*** Data ***

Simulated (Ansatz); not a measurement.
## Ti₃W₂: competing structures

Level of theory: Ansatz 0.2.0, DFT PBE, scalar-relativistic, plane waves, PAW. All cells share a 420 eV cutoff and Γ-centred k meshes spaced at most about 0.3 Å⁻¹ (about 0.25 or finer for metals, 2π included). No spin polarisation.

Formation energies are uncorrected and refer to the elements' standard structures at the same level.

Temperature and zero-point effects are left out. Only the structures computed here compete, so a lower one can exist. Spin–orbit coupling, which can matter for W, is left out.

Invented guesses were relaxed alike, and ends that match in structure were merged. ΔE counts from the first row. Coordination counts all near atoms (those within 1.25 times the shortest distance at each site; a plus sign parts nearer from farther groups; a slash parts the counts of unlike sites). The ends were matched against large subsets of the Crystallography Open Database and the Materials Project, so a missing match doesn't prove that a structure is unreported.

*** End of Data ***

### [Activity]
Transcribe every entry, keeping each line exactly as it reads.

### [Answer area]
Simulated (Ansatz); not a measurement.
## Ti₃W₂: competing structures

Level of theory: Ansatz 0.2.0, DFT PBE, scalar-relativistic, plane waves, PAW. All cells share a 420 eV cutoff and Γ-centred k meshes spaced at most about 0.3 Å⁻¹ (about 0.25 or finer for metals, 2π included). No spin polarisation.

Formation energies are uncorrected and refer to the elements' standard structures at the same level.

Temperature and zero-point effects are left out. Only the structures computed here compete, so a lower one can exist. Spin–orbit coupling, which can matter for W, is left out.

Invented guesses were relaxed alike, and ends that match in structure were merged. ΔE counts from the first row. Coordination counts all near atoms (those within 1.25 times the shortest distance at each site; a plus sign parts nearer from farther groups; a slash parts the counts of unlike sites). The ends were matched against large subsets of the Crystallography Open Database and the Materials Project, so a missing match doesn't prove that a structure is unreported.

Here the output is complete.